■ **Exercise data**
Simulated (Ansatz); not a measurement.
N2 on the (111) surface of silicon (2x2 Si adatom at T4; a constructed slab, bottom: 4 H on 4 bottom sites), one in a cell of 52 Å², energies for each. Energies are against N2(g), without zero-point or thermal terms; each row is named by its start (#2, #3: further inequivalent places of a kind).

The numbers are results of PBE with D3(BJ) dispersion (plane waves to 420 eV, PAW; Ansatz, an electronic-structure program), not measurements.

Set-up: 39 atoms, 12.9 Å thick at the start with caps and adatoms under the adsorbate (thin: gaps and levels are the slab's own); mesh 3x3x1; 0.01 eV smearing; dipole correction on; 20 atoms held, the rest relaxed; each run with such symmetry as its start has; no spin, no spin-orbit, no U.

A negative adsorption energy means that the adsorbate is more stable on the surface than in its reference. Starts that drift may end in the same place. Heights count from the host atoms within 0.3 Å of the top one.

■ **Assignment**
Only the lines from the start of the material through the line containing "The numbers are" belong in the answer, each copied exactly.

■ **Response area**
Simulated (Ansatz); not a measurement.
N2 on the (111) surface of silicon (2x2 Si adatom at T4; a constructed slab, bottom: 4 H on 4 bottom sites), one in a cell of 52 Å², energies for each. Energies are against N2(g), without zero-point or thermal terms; each row is named by its start (#2, #3: further inequivalent places of a kind).

The numbers are results of PBE with D3(BJ) dispersion (plane waves to 420 eV, PAW; Ansatz, an electronic-structure program), not measurements.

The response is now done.